▸ **Brief**
The expected answer holds every line from the first line of the data below through the line containing "The structure shows", exactly as written, and no other line.

^^^^

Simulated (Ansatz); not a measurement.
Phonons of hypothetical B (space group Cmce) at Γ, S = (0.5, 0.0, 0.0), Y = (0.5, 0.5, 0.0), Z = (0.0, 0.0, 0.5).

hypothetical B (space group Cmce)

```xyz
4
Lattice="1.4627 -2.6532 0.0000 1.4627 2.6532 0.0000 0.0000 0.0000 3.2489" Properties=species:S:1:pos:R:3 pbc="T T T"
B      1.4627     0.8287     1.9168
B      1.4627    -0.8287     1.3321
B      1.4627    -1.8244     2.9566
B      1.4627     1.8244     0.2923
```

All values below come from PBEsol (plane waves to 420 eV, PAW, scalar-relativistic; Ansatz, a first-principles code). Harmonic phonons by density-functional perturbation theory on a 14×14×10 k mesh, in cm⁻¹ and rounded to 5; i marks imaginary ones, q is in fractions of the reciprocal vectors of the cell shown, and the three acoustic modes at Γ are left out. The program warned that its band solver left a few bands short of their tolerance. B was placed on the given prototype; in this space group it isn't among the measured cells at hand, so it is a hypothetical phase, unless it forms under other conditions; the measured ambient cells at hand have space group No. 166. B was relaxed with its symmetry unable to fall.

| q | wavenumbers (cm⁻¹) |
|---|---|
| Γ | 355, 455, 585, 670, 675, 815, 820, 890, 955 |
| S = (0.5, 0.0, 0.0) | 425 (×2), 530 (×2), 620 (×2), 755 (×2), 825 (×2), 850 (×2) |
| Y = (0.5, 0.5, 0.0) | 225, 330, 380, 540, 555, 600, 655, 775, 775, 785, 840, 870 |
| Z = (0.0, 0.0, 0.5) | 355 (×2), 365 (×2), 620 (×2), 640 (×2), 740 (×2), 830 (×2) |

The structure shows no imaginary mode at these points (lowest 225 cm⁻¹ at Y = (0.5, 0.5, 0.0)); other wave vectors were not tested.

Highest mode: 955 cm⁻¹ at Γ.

^^^^

▸ **Result**
Simulated (Ansatz); not a measurement.
Phonons of hypothetical B (space group Cmce) at Γ, S = (0.5, 0.0, 0.0), Y = (0.5, 0.5, 0.0), Z = (0.0, 0.0, 0.5).

hypothetical B (space group Cmce)

```xyz
4
Lattice="1.4627 -2.6532 0.0000 1.4627 2.6532 0.0000 0.0000 0.0000 3.2489" Properties=species:S:1:pos:R:3 pbc="T T T"
B      1.4627     0.8287     1.9168
B      1.4627    -0.8287     1.3321
B      1.4627    -1.8244     2.9566
B      1.4627     1.8244     0.2923
```

All values below come from PBEsol (plane waves to 420 eV, PAW, scalar-relativistic; Ansatz, a first-principles code). Harmonic phonons by density-functional perturbation theory on a 14×14×10 k mesh, in cm⁻¹ and rounded to 5; i marks imaginary ones, q is in fractions of the reciprocal vectors of the cell shown, and the three acoustic modes at Γ are left out. The program warned that its band solver left a few bands short of their tolerance. B was placed on the given prototype; in this space group it isn't among the measured cells at hand, so it is a hypothetical phase, unless it forms under other conditions; the measured ambient cells at hand have space group No. 166. B was relaxed with its symmetry unable to fall.

| q | wavenumbers (cm⁻¹) |
|---|---|
| Γ | 355, 455, 585, 670, 675, 815, 820, 890, 955 |
| S = (0.5, 0.0, 0.0) | 425 (×2), 530 (×2), 620 (×2), 755 (×2), 825 (×2), 850 (×2) |
| Y = (0.5, 0.5, 0.0) | 225, 330, 380, 540, 555, 600, 655, 775, 775, 785, 840, 870 |
| Z = (0.0, 0.0, 0.5) | 355 (×2), 365 (×2), 620 (×2), 640 (×2), 740 (×2), 830 (×2) |

The structure shows no imaginary mode at these points (lowest 225 cm⁻¹ at Y = (0.5, 0.5, 0.0)); other wave vectors were not tested.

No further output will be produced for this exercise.